Work item —
When the line with "Space group Fm-3m" is reached, include it and stop; before that, copy each line of the listing exactly from the first.

Excerpted data section start

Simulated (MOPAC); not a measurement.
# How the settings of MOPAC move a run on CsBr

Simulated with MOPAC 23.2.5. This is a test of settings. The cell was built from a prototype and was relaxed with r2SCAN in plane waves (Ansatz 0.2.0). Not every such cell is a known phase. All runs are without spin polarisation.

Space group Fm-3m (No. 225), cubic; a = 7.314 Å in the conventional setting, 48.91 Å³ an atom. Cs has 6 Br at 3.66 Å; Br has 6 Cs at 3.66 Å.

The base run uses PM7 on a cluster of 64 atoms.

Excerpted data section end

Task output —
Simulated (MOPAC); not a measurement.
# How the settings of MOPAC move a run on CsBr

Simulated with MOPAC 23.2.5. This is a test of settings. The cell was built from a prototype and was relaxed with r2SCAN in plane waves (Ansatz 0.2.0). Not every such cell is a known phase. All runs are without spin polarisation.

Space group Fm-3m (No. 225), cubic; a = 7.314 Å in the conventional setting, 48.91 Å³ an atom. Cs has 6 Br at 3.66 Å; Br has 6 Cs at 3.66 Å.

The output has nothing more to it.